DATASET EXCERPTS:
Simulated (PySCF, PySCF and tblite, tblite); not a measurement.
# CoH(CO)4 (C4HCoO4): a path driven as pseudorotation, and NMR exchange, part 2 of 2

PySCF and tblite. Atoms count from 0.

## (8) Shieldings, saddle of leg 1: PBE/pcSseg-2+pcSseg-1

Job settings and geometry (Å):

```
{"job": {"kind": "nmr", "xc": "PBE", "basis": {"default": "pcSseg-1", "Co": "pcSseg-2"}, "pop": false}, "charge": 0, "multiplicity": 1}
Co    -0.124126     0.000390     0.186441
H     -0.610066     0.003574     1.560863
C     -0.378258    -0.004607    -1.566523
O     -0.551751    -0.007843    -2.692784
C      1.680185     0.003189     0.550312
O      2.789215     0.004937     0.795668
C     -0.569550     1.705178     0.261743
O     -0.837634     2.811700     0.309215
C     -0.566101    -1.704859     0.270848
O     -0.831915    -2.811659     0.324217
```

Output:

EXERCISE: Set the data down once more, exactly as it stands.

WRITTEN RESPONSE:
Simulated (PySCF, PySCF and tblite, tblite); not a measurement.
# CoH(CO)4 (C4HCoO4): a path driven as pseudorotation, and NMR exchange, part 2 of 2

PySCF and tblite. Atoms count from 0.

## (8) Shieldings, saddle of leg 1: PBE/pcSseg-2+pcSseg-1

Job settings and geometry (Å):

```
{"job": {"kind": "nmr", "xc": "PBE", "basis": {"default": "pcSseg-1", "Co": "pcSseg-2"}, "pop": false}, "charge": 0, "multiplicity": 1}
Co    -0.124126     0.000390     0.186441
H     -0.610066     0.003574     1.560863
C     -0.378258    -0.004607    -1.566523
O     -0.551751    -0.007843    -2.692784
C      1.680185     0.003189     0.550312
O      2.789215     0.004937     0.795668
C     -0.569550     1.705178     0.261743
O     -0.837634     2.811700     0.309215
C     -0.566101    -1.704859     0.270848
O     -0.831915    -2.811659     0.324217
```

Output:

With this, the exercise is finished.